ENTRIES PROVIDED:
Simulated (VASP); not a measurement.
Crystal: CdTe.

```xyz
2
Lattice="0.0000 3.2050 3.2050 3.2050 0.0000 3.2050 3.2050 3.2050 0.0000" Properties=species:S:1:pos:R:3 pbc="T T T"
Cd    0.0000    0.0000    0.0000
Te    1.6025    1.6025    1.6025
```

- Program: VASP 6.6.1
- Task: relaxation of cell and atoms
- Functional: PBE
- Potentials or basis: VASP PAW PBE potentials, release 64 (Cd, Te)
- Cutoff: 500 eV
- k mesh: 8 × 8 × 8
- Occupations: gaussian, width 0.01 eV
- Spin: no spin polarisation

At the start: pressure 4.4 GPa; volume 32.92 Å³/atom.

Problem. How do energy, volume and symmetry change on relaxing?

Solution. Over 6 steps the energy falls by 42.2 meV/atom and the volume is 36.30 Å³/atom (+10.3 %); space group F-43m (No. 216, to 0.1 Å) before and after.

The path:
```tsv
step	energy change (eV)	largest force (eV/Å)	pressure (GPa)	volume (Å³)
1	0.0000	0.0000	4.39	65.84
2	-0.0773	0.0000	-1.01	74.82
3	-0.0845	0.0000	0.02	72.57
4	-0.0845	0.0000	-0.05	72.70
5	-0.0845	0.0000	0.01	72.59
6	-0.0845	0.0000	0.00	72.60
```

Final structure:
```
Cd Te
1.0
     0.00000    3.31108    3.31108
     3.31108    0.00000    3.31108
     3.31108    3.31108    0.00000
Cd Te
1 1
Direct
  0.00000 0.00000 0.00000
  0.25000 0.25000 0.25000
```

WORK ITEM:
The required output is every line above from the one with "- Task: relaxation of cell and atoms" down to the one with "At the start: pressure", restated word for word, ends included.

WRITTEN RESPONSE:
- Task: relaxation of cell and atoms
- Functional: PBE
- Potentials or basis: VASP PAW PBE potentials, release 64 (Cd, Te)
- Cutoff: 500 eV
- k mesh: 8 × 8 × 8
- Occupations: gaussian, width 0.01 eV
- Spin: no spin polarisation

At the start: pressure 4.4 GPa; volume 32.92 Å³/atom.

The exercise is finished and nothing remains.